## Work item:
The full listing needs to be output exactly.

**********
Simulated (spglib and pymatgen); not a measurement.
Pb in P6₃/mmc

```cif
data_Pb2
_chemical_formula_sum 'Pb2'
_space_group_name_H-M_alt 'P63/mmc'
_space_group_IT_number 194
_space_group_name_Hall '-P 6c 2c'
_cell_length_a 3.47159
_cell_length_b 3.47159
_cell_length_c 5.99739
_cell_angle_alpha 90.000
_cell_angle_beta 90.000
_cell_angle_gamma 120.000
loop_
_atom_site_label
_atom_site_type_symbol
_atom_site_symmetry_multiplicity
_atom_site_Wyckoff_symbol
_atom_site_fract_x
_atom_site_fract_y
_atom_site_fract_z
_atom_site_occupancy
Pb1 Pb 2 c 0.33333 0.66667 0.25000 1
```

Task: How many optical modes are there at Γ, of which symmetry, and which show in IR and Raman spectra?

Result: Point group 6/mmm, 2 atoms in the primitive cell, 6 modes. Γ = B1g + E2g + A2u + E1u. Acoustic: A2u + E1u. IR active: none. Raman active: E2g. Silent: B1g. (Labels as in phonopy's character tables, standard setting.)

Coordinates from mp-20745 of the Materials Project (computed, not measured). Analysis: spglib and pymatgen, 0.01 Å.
**********

## Answer space:
Simulated (spglib and pymatgen); not a measurement.
Pb in P6₃/mmc

```cif
data_Pb2
_chemical_formula_sum 'Pb2'
_space_group_name_H-M_alt 'P63/mmc'
_space_group_IT_number 194
_space_group_name_Hall '-P 6c 2c'
_cell_length_a 3.47159
_cell_length_b 3.47159
_cell_length_c 5.99739
_cell_angle_alpha 90.000
_cell_angle_beta 90.000
_cell_angle_gamma 120.000
loop_
_atom_site_label
_atom_site_type_symbol
_atom_site_symmetry_multiplicity
_atom_site_Wyckoff_symbol
_atom_site_fract_x
_atom_site_fract_y
_atom_site_fract_z
_atom_site_occupancy
Pb1 Pb 2 c 0.33333 0.66667 0.25000 1
```

Task: How many optical modes are there at Γ, of which symmetry, and which show in IR and Raman spectra?

Result: Point group 6/mmm, 2 atoms in the primitive cell, 6 modes. Γ = B1g + E2g + A2u + E1u. Acoustic: A2u + E1u. IR active: none. Raman active: E2g. Silent: B1g. (Labels as in phonopy's character tables, standard setting.)

Coordinates from mp-20745 of the Materials Project (computed, not measured). Analysis: spglib and pymatgen, 0.01 Å.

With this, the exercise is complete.